Work task. The listing below holds a line with "# Reading strain from powder lines: MgTi₂S₄" and a later line with "MgTi₂S₄, orthorhombic, space". Write out those two lines and every line between them, exactly, and nothing else.

BEGIN Supplied entries

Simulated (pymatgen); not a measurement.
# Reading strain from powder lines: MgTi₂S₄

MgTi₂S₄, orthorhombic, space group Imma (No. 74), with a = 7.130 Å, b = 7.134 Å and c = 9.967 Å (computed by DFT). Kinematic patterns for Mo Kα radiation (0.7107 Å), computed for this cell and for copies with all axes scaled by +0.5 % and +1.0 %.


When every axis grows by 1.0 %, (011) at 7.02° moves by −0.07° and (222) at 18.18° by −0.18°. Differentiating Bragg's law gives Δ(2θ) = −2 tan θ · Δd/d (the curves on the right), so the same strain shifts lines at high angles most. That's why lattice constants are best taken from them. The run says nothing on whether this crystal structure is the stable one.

END Supplied entries

Written reply.
# Reading strain from powder lines: MgTi₂S₄

MgTi₂S₄, orthorhombic, space group Imma (No. 74), with a = 7.130 Å, b = 7.134 Å and c = 9.967 Å (computed by DFT). Kinematic patterns for Mo Kα radiation (0.7107 Å), computed for this cell and for copies with all axes scaled by +0.5 % and +1.0 %.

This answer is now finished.